Extracted information below:

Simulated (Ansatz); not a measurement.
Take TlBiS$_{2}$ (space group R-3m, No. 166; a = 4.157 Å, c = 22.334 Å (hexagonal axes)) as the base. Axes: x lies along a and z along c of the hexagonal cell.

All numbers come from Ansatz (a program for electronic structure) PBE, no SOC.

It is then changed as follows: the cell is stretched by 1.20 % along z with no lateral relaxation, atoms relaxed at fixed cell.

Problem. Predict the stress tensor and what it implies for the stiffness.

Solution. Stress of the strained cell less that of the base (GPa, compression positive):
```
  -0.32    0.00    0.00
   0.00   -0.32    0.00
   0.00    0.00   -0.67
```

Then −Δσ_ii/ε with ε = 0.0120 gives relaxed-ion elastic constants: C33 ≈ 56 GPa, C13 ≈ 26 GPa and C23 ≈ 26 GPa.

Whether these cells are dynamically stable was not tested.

End of Extracted information.

• [Assignment]:
Output the listing above word for word, from the opening line through the line that contains "Then −Δσ_ii/ε with", and leave out everything after it.

• [Answer space]:
Simulated (Ansatz); not a measurement.
Take TlBiS$_{2}$ (space group R-3m, No. 166; a = 4.157 Å, c = 22.334 Å (hexagonal axes)) as the base. Axes: x lies along a and z along c of the hexagonal cell.

All numbers come from Ansatz (a program for electronic structure) PBE, no SOC.

It is then changed as follows: the cell is stretched by 1.20 % along z with no lateral relaxation, atoms relaxed at fixed cell.

Problem. Predict the stress tensor and what it implies for the stiffness.

Solution. Stress of the strained cell less that of the base (GPa, compression positive):
```
  -0.32    0.00    0.00
   0.00   -0.32    0.00
   0.00    0.00   -0.67
```

Then −Δσ_ii/ε with ε = 0.0120 gives relaxed-ion elastic constants: C33 ≈ 56 GPa, C13 ≈ 26 GPa and C23 ≈ 26 GPa.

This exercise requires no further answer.